# [Input data]
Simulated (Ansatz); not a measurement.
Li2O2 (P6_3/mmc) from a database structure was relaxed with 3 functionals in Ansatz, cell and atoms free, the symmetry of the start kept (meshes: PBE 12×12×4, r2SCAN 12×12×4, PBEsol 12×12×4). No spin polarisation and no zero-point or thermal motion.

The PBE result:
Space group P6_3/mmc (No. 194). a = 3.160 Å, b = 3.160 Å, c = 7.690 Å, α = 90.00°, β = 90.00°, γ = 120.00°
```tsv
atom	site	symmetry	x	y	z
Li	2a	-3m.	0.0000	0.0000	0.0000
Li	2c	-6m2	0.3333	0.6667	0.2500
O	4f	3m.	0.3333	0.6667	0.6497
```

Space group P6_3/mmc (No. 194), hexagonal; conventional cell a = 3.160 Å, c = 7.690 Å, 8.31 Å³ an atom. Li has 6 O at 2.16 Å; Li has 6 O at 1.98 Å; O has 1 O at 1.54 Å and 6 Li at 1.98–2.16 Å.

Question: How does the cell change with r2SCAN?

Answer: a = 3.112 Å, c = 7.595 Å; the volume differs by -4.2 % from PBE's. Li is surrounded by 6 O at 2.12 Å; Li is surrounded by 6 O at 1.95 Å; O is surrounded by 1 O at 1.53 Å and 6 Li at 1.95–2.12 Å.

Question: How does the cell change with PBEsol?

# [Assignment]
Retype every line of the listing, word for word, from its opening line to the line that holds "Answer: a = 3.112", and include that last line too.

# [Expected answer]
Simulated (Ansatz); not a measurement.
Li2O2 (P6_3/mmc) from a database structure was relaxed with 3 functionals in Ansatz, cell and atoms free, the symmetry of the start kept (meshes: PBE 12×12×4, r2SCAN 12×12×4, PBEsol 12×12×4). No spin polarisation and no zero-point or thermal motion.

The PBE result:
Space group P6_3/mmc (No. 194). a = 3.160 Å, b = 3.160 Å, c = 7.690 Å, α = 90.00°, β = 90.00°, γ = 120.00°
```tsv
atom	site	symmetry	x	y	z
Li	2a	-3m.	0.0000	0.0000	0.0000
Li	2c	-6m2	0.3333	0.6667	0.2500
O	4f	3m.	0.3333	0.6667	0.6497
```

Space group P6_3/mmc (No. 194), hexagonal; conventional cell a = 3.160 Å, c = 7.690 Å, 8.31 Å³ an atom. Li has 6 O at 2.16 Å; Li has 6 O at 1.98 Å; O has 1 O at 1.54 Å and 6 Li at 1.98–2.16 Å.

Question: How does the cell change with r2SCAN?

Answer: a = 3.112 Å, c = 7.595 Å; the volume differs by -4.2 % from PBE's. Li is surrounded by 6 O at 2.12 Å; Li is surrounded by 6 O at 1.95 Å; O is surrounded by 1 O at 1.53 Å and 6 Li at 1.95–2.12 Å.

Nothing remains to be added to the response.